Top of RECORDS SUPPLIED
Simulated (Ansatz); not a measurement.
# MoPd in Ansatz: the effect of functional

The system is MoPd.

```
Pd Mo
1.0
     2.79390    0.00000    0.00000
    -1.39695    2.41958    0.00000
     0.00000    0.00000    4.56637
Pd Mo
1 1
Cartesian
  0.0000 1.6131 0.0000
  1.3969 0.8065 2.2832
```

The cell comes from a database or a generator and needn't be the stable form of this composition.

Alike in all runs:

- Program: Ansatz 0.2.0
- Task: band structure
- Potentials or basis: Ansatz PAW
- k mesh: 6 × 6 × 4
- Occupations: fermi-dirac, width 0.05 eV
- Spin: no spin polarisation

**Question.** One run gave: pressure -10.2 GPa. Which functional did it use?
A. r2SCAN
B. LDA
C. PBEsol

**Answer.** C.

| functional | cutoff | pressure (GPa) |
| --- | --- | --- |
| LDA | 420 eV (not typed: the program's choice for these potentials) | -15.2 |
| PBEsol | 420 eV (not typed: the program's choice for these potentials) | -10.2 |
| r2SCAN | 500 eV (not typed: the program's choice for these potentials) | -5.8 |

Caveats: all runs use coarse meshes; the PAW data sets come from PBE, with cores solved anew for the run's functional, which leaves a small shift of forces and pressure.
Bottom of RECORDS SUPPLIED

* WORK REQUEST:
Lines from the start of the material above through the line containing "potentials) | -10.2 |" are to be duplicated exactly, and only those.

* ANSWER SECTION:
Simulated (Ansatz); not a measurement.
# MoPd in Ansatz: the effect of functional

The system is MoPd.

```
Pd Mo
1.0
     2.79390    0.00000    0.00000
    -1.39695    2.41958    0.00000
     0.00000    0.00000    4.56637
Pd Mo
1 1
Cartesian
  0.0000 1.6131 0.0000
  1.3969 0.8065 2.2832
```

The cell comes from a database or a generator and needn't be the stable form of this composition.

Alike in all runs:

- Program: Ansatz 0.2.0
- Task: band structure
- Potentials or basis: Ansatz PAW
- k mesh: 6 × 6 × 4
- Occupations: fermi-dirac, width 0.05 eV
- Spin: no spin polarisation

**Question.** One run gave: pressure -10.2 GPa. Which functional did it use?
A. r2SCAN
B. LDA
C. PBEsol

**Answer.** C.

| functional | cutoff | pressure (GPa) |
| --- | --- | --- |
| LDA | 420 eV (not typed: the program's choice for these potentials) | -15.2 |
| PBEsol | 420 eV (not typed: the program's choice for these potentials) | -10.2 |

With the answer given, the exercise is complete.